#### Recorded information:
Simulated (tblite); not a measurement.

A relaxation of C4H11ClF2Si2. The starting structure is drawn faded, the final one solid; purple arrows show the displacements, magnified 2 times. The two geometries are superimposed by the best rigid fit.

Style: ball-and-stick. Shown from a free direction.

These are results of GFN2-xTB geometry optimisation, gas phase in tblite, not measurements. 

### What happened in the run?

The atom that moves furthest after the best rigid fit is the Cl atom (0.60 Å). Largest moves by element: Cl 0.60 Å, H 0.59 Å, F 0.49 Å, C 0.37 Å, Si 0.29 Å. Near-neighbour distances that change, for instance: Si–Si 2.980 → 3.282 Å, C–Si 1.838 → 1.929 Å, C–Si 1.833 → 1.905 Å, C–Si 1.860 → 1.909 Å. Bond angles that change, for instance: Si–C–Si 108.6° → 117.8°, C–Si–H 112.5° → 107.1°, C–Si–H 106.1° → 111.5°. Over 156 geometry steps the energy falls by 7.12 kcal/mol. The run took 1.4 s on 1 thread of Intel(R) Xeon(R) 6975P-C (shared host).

#### Activity:
Could you return exactly the stretch of the data above that starts at the line with "Style: ball-and-stick. Shown" and ends at the line with "### What happened in the run?", both lines included?

#### Answer box:
Style: ball-and-stick. Shown from a free direction.

These are results of GFN2-xTB geometry optimisation, gas phase in tblite, not measurements. 

### What happened in the run?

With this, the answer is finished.